▶ _Action item_: Every line of the listing below needs to be reproduced exactly.

Given entries below:

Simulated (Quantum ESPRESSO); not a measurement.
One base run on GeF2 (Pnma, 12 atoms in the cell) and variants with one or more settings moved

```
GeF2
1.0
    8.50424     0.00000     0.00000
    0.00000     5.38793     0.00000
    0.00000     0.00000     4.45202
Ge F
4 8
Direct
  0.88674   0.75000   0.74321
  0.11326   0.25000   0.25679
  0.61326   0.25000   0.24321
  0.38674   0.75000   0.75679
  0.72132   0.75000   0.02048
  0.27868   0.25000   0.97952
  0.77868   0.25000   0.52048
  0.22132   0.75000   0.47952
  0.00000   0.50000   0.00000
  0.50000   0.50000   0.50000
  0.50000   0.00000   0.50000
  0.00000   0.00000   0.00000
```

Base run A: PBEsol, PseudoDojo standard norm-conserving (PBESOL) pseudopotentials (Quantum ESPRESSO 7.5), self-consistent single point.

End of Given entries.

▶ _Reply_:
Simulated (Quantum ESPRESSO); not a measurement.
One base run on GeF2 (Pnma, 12 atoms in the cell) and variants with one or more settings moved

```
GeF2
1.0
    8.50424     0.00000     0.00000
    0.00000     5.38793     0.00000
    0.00000     0.00000     4.45202
Ge F
4 8
Direct
  0.88674   0.75000   0.74321
  0.11326   0.25000   0.25679
  0.61326   0.25000   0.24321
  0.38674   0.75000   0.75679
  0.72132   0.75000   0.02048
  0.27868   0.25000   0.97952
  0.77868   0.25000   0.52048
  0.22132   0.75000   0.47952
  0.00000   0.50000   0.00000
  0.50000   0.50000   0.50000
  0.50000   0.00000   0.50000
  0.00000   0.00000   0.00000
```

Base run A: PBEsol, PseudoDojo standard norm-conserving (PBESOL) pseudopotentials (Quantum ESPRESSO 7.5), self-consistent single point.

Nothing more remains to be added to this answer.